Data to examine =
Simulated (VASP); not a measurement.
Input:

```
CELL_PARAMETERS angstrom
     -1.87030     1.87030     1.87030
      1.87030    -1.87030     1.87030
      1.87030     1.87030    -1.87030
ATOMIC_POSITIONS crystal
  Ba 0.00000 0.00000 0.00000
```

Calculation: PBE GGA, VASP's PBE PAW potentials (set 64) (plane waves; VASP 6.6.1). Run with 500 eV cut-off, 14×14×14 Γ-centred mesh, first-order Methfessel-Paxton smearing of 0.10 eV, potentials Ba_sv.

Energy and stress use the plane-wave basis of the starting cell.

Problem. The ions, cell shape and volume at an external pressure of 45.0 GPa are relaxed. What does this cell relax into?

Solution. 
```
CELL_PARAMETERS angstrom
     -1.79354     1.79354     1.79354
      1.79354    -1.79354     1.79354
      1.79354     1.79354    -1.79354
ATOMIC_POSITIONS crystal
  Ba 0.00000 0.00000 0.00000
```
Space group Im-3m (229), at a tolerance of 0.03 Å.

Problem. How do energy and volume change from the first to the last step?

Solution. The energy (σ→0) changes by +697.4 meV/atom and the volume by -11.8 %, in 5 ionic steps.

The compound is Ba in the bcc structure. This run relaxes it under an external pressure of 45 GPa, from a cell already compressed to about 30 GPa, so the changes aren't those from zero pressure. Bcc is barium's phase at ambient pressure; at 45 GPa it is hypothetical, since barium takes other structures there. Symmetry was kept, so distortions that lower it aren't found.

Brief = No line may be left out; the records are to be transcribed in full.

Exercise response =
Simulated (VASP); not a measurement.
Input:

```
CELL_PARAMETERS angstrom
     -1.87030     1.87030     1.87030
      1.87030    -1.87030     1.87030
      1.87030     1.87030    -1.87030
ATOMIC_POSITIONS crystal
  Ba 0.00000 0.00000 0.00000
```

Calculation: PBE GGA, VASP's PBE PAW potentials (set 64) (plane waves; VASP 6.6.1). Run with 500 eV cut-off, 14×14×14 Γ-centred mesh, first-order Methfessel-Paxton smearing of 0.10 eV, potentials Ba_sv.

Energy and stress use the plane-wave basis of the starting cell.

Problem. The ions, cell shape and volume at an external pressure of 45.0 GPa are relaxed. What does this cell relax into?

Solution. 
```
CELL_PARAMETERS angstrom
     -1.79354     1.79354     1.79354
      1.79354    -1.79354     1.79354
      1.79354     1.79354    -1.79354
ATOMIC_POSITIONS crystal
  Ba 0.00000 0.00000 0.00000
```
Space group Im-3m (229), at a tolerance of 0.03 Å.

Problem. How do energy and volume change from the first to the last step?

Solution. The energy (σ→0) changes by +697.4 meV/atom and the volume by -11.8 %, in 5 ionic steps.

The compound is Ba in the bcc structure. This run relaxes it under an external pressure of 45 GPa, from a cell already compressed to about 30 GPa, so the changes aren't those from zero pressure. Bcc is barium's phase at ambient pressure; at 45 GPa it is hypothetical, since barium takes other structures there. Symmetry was kept, so distortions that lower it aren't found.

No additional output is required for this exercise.